*-*-*

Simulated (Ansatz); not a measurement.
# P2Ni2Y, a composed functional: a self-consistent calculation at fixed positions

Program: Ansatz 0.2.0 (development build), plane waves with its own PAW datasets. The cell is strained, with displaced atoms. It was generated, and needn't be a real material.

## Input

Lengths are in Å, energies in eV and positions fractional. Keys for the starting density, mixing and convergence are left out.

*-*-*

» **Required action**
Write the listing out again so that nothing in it differs from the original.

» **Exercise solution**
Simulated (Ansatz); not a measurement.
# P2Ni2Y, a composed functional: a self-consistent calculation at fixed positions

Program: Ansatz 0.2.0 (development build), plane waves with its own PAW datasets. The cell is strained, with displaced atoms. It was generated, and needn't be a real material.

## Input

Lengths are in Å, energies in eV and positions fractional. Keys for the starting density, mixing and convergence are left out.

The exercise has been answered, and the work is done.